### Work task
Working from the records beneath this line, reproduce each one exactly.

### Recorded data
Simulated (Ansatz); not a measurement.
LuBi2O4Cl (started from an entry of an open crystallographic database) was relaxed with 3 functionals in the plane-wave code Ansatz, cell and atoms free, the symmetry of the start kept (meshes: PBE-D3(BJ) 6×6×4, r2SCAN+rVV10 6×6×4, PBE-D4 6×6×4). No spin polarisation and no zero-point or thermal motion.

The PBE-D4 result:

### Response area
Simulated (Ansatz); not a measurement.
LuBi2O4Cl (started from an entry of an open crystallographic database) was relaxed with 3 functionals in the plane-wave code Ansatz, cell and atoms free, the symmetry of the start kept (meshes: PBE-D3(BJ) 6×6×4, r2SCAN+rVV10 6×6×4, PBE-D4 6×6×4). No spin polarisation and no zero-point or thermal motion.

The PBE-D4 result:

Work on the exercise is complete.